## WORK ITEM
What are the lines of the listing below, word for word, from the first down to the one that contains "# Lu3Al24Fe12, a"?

(DATASET Opens)
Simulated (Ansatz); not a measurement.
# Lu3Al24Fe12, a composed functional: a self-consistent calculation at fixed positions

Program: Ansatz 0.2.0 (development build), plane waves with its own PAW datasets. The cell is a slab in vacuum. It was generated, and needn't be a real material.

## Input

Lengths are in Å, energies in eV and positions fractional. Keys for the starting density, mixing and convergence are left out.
(DATASET Closes)

## RESULT
Simulated (Ansatz); not a measurement.
# Lu3Al24Fe12, a composed functional: a self-consistent calculation at fixed positions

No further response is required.